- [EXERCISE] Every entry must be repeated exactly in the answer.

- Opening Delimiter -

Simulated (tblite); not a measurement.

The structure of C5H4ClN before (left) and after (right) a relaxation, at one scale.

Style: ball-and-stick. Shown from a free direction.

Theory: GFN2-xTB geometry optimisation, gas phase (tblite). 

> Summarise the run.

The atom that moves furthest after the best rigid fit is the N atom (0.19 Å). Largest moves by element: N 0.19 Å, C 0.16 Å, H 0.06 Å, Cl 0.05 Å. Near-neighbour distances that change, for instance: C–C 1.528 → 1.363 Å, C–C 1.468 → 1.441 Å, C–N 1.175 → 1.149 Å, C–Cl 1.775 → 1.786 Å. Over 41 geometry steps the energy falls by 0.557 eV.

- Closing Delimiter -

- [TASK OUTPUT]
Simulated (tblite); not a measurement.

The structure of C5H4ClN before (left) and after (right) a relaxation, at one scale.

Style: ball-and-stick. Shown from a free direction.

Theory: GFN2-xTB geometry optimisation, gas phase (tblite). 

> Summarise the run.

The atom that moves furthest after the best rigid fit is the N atom (0.19 Å). Largest moves by element: N 0.19 Å, C 0.16 Å, H 0.06 Å, Cl 0.05 Å. Near-neighbour distances that change, for instance: C–C 1.528 → 1.363 Å, C–C 1.468 → 1.441 Å, C–N 1.175 → 1.149 Å, C–Cl 1.775 → 1.786 Å. Over 41 geometry steps the energy falls by 0.557 eV.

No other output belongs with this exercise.